**Dataset**
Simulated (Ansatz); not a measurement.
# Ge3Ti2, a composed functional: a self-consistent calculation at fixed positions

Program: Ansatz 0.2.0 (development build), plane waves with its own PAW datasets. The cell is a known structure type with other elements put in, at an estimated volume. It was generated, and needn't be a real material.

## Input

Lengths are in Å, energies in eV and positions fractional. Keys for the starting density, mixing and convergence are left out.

**Work task**
Every record above should be copied exactly.

**Response box**
Simulated (Ansatz); not a measurement.
# Ge3Ti2, a composed functional: a self-consistent calculation at fixed positions

Program: Ansatz 0.2.0 (development build), plane waves with its own PAW datasets. The cell is a known structure type with other elements put in, at an estimated volume. It was generated, and needn't be a real material.

## Input

Lengths are in Å, energies in eV and positions fractional. Keys for the starting density, mixing and convergence are left out.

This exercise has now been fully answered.